Start of Block
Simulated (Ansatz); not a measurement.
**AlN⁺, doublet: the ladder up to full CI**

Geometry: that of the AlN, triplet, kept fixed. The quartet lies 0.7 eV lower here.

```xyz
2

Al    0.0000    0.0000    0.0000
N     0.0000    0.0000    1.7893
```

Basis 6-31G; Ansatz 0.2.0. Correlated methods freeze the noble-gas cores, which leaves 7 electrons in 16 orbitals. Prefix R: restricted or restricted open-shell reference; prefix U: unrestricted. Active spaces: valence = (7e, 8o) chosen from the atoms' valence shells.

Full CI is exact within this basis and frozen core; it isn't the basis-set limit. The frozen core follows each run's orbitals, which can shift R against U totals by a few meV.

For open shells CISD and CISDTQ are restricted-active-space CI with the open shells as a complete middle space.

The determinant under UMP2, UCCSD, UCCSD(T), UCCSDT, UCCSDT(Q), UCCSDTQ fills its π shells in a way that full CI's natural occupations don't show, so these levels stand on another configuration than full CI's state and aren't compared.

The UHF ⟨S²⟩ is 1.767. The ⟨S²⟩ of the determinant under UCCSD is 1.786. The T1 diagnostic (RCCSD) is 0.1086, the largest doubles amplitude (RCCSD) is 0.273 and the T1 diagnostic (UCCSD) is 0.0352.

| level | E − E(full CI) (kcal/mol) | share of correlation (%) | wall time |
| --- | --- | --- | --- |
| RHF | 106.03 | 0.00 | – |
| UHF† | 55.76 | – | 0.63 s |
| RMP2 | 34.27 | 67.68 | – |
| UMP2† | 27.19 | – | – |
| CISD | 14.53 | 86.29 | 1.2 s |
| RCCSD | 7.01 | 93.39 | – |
End of Block

Could you please copy the lines of the listing above exactly, from its first line through the line bearing "86.29 | 1.2 s |", and nothing more?

Answer space:
Simulated (Ansatz); not a measurement.
**AlN⁺, doublet: the ladder up to full CI**

Geometry: that of the AlN, triplet, kept fixed. The quartet lies 0.7 eV lower here.

```xyz
2

Al    0.0000    0.0000    0.0000
N     0.0000    0.0000    1.7893
```

Basis 6-31G; Ansatz 0.2.0. Correlated methods freeze the noble-gas cores, which leaves 7 electrons in 16 orbitals. Prefix R: restricted or restricted open-shell reference; prefix U: unrestricted. Active spaces: valence = (7e, 8o) chosen from the atoms' valence shells.

Full CI is exact within this basis and frozen core; it isn't the basis-set limit. The frozen core follows each run's orbitals, which can shift R against U totals by a few meV.

For open shells CISD and CISDTQ are restricted-active-space CI with the open shells as a complete middle space.

The determinant under UMP2, UCCSD, UCCSD(T), UCCSDT, UCCSDT(Q), UCCSDTQ fills its π shells in a way that full CI's natural occupations don't show, so these levels stand on another configuration than full CI's state and aren't compared.

The UHF ⟨S²⟩ is 1.767. The ⟨S²⟩ of the determinant under UCCSD is 1.786. The T1 diagnostic (RCCSD) is 0.1086, the largest doubles amplitude (RCCSD) is 0.273 and the T1 diagnostic (UCCSD) is 0.0352.

| level | E − E(full CI) (kcal/mol) | share of correlation (%) | wall time |
| --- | --- | --- | --- |
| RHF | 106.03 | 0.00 | – |
| UHF† | 55.76 | – | 0.63 s |
| RMP2 | 34.27 | 67.68 | – |
| UMP2† | 27.19 | – | – |
| CISD | 14.53 | 86.29 | 1.2 s |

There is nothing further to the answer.